_ _ _ _ _

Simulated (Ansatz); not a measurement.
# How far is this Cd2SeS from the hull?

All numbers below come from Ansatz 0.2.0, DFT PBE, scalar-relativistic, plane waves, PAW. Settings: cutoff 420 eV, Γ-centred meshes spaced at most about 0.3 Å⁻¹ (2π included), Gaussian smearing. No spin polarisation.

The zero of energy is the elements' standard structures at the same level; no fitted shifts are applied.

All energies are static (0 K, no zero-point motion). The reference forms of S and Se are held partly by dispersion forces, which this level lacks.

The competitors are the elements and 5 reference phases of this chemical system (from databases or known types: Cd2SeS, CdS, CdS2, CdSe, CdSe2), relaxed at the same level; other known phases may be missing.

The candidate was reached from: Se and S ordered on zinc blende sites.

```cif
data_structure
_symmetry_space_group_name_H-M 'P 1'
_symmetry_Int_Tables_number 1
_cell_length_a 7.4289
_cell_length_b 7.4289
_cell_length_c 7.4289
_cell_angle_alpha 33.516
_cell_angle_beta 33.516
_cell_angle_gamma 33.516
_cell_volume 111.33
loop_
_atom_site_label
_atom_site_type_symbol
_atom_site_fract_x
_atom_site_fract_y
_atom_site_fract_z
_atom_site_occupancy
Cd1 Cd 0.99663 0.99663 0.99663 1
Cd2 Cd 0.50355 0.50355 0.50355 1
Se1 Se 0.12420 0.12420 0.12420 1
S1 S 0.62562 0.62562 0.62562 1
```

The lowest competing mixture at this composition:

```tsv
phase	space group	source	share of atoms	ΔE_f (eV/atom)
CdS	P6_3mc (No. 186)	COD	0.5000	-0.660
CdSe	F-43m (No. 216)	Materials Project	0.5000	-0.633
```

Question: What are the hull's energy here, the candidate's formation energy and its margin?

_ _ _ _ _

:: Brief ::
Type out the listing again with nothing changed.

:: Written answer ::
Simulated (Ansatz); not a measurement.
# How far is this Cd2SeS from the hull?

All numbers below come from Ansatz 0.2.0, DFT PBE, scalar-relativistic, plane waves, PAW. Settings: cutoff 420 eV, Γ-centred meshes spaced at most about 0.3 Å⁻¹ (2π included), Gaussian smearing. No spin polarisation.

The zero of energy is the elements' standard structures at the same level; no fitted shifts are applied.

All energies are static (0 K, no zero-point motion). The reference forms of S and Se are held partly by dispersion forces, which this level lacks.

The competitors are the elements and 5 reference phases of this chemical system (from databases or known types: Cd2SeS, CdS, CdS2, CdSe, CdSe2), relaxed at the same level; other known phases may be missing.

The candidate was reached from: Se and S ordered on zinc blende sites.

```cif
data_structure
_symmetry_space_group_name_H-M 'P 1'
_symmetry_Int_Tables_number 1
_cell_length_a 7.4289
_cell_length_b 7.4289
_cell_length_c 7.4289
_cell_angle_alpha 33.516
_cell_angle_beta 33.516
_cell_angle_gamma 33.516
_cell_volume 111.33
loop_
_atom_site_label
_atom_site_type_symbol
_atom_site_fract_x
_atom_site_fract_y
_atom_site_fract_z
_atom_site_occupancy
Cd1 Cd 0.99663 0.99663 0.99663 1
Cd2 Cd 0.50355 0.50355 0.50355 1
Se1 Se 0.12420 0.12420 0.12420 1
S1 S 0.62562 0.62562 0.62562 1
```

The lowest competing mixture at this composition:

```tsv
phase	space group	source	share of atoms	ΔE_f (eV/atom)
CdS	P6_3mc (No. 186)	COD	0.5000	-0.660
CdSe	F-43m (No. 216)	Materials Project	0.5000	-0.633
```

Question: What are the hull's energy here, the candidate's formation energy and its margin?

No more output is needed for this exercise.